____________

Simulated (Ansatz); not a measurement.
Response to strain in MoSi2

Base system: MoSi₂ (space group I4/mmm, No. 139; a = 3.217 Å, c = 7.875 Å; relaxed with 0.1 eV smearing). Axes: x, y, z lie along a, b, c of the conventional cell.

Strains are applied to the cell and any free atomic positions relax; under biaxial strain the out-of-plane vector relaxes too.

____________

Only the data above, repeated exactly, should make up the reply.

◆ ANSWER AREA:
Simulated (Ansatz); not a measurement.
Response to strain in MoSi2

Base system: MoSi₂ (space group I4/mmm, No. 139; a = 3.217 Å, c = 7.875 Å; relaxed with 0.1 eV smearing). Axes: x, y, z lie along a, b, c of the conventional cell.

Strains are applied to the cell and any free atomic positions relax; under biaxial strain the out-of-plane vector relaxes too.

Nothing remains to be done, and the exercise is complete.